= Beginning of Section =

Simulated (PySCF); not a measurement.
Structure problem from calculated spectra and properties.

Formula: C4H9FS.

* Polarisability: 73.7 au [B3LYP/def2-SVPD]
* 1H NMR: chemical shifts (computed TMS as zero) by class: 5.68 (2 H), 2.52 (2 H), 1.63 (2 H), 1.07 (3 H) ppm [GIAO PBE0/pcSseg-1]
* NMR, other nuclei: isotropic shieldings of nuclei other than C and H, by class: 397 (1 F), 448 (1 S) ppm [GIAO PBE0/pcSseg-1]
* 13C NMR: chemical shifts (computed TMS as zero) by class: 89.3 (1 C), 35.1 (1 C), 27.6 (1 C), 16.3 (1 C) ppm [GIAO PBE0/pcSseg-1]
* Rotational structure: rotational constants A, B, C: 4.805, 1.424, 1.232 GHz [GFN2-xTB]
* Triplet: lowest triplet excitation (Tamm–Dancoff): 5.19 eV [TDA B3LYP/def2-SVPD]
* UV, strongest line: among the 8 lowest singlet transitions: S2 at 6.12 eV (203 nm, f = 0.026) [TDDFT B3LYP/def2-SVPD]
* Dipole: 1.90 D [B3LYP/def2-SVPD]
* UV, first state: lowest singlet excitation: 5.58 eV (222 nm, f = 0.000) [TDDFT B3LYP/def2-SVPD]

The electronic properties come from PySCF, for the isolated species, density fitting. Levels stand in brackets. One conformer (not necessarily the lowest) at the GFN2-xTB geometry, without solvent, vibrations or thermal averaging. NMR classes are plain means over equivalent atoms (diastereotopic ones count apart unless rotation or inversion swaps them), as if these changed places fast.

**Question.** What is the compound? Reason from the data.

= End of Section =

Above are the records; print exactly the lines from the line with "1.232 GHz [GFN2-xTB]" to the line with "1.90 D [B3LYP/def2-SVPD]", including both, and nothing else.

» Expected answer:
* Rotational structure: rotational constants A, B, C: 4.805, 1.424, 1.232 GHz [GFN2-xTB]
* Triplet: lowest triplet excitation (Tamm–Dancoff): 5.19 eV [TDA B3LYP/def2-SVPD]
* UV, strongest line: among the 8 lowest singlet transitions: S2 at 6.12 eV (203 nm, f = 0.026) [TDDFT B3LYP/def2-SVPD]
* Dipole: 1.90 D [B3LYP/def2-SVPD]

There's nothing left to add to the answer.